• _DATA UNDER STUDY_:
★ ★ ★
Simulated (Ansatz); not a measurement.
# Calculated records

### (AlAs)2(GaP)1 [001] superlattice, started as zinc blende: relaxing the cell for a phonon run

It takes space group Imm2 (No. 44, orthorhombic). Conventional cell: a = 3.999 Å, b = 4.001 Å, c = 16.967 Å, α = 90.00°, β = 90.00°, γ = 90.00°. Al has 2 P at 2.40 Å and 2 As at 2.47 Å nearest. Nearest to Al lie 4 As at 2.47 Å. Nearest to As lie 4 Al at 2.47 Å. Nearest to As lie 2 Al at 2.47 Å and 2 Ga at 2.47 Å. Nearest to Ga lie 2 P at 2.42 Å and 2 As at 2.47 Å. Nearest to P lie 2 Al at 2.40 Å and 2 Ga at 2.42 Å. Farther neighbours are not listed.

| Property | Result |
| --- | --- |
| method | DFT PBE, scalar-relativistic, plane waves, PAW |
★ ★ ★

• _WORK ORDER_:
Your task is to quote, without any alteration, the lines running from the top of the records to the line that holds "### (AlAs)2(GaP)1 [001]", both included.

• _RESPONSE BOX_:
Simulated (Ansatz); not a measurement.
# Calculated records

### (AlAs)2(GaP)1 [001] superlattice, started as zinc blende: relaxing the cell for a phonon run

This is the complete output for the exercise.